(ACTION ITEM): Every entry in this listing should be written out exactly.

(DATASET):

========================================

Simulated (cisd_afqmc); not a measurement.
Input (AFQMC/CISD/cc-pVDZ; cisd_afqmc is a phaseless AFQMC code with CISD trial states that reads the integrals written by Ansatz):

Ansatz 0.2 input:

========================================

(EXERCISE OUTPUT):
Simulated (cisd_afqmc); not a measurement.
Input (AFQMC/CISD/cc-pVDZ; cisd_afqmc is a phaseless AFQMC code with CISD trial states that reads the integrals written by Ansatz):

Ansatz 0.2 input:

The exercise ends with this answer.